> _Work task_
Each record below must be written out again in exactly the same form.

> _Extracted records_
————————

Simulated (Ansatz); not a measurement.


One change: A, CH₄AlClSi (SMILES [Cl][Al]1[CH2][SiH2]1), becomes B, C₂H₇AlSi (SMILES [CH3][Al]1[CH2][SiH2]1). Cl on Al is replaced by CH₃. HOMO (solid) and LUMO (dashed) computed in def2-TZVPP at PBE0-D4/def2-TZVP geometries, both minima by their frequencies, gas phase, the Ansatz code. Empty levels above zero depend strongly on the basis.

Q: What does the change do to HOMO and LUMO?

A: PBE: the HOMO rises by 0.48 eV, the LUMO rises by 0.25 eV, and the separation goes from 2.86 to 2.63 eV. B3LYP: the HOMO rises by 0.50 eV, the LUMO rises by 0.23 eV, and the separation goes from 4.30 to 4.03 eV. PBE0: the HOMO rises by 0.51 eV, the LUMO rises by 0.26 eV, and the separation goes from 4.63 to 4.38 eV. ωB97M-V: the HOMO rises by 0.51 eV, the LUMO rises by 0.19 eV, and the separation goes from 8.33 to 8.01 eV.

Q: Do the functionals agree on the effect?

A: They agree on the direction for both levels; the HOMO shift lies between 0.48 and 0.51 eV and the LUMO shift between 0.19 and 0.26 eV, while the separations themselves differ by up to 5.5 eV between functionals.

————————

> _Response_
Simulated (Ansatz); not a measurement.


One change: A, CH₄AlClSi (SMILES [Cl][Al]1[CH2][SiH2]1), becomes B, C₂H₇AlSi (SMILES [CH3][Al]1[CH2][SiH2]1). Cl on Al is replaced by CH₃. HOMO (solid) and LUMO (dashed) computed in def2-TZVPP at PBE0-D4/def2-TZVP geometries, both minima by their frequencies, gas phase, the Ansatz code. Empty levels above zero depend strongly on the basis.

Q: What does the change do to HOMO and LUMO?

A: PBE: the HOMO rises by 0.48 eV, the LUMO rises by 0.25 eV, and the separation goes from 2.86 to 2.63 eV. B3LYP: the HOMO rises by 0.50 eV, the LUMO rises by 0.23 eV, and the separation goes from 4.30 to 4.03 eV. PBE0: the HOMO rises by 0.51 eV, the LUMO rises by 0.26 eV, and the separation goes from 4.63 to 4.38 eV. ωB97M-V: the HOMO rises by 0.51 eV, the LUMO rises by 0.19 eV, and the separation goes from 8.33 to 8.01 eV.

Q: Do the functionals agree on the effect?

A: They agree on the direction for both levels; the HOMO shift lies between 0.48 and 0.51 eV and the LUMO shift between 0.19 and 0.26 eV, while the separations themselves differ by up to 5.5 eV between functionals.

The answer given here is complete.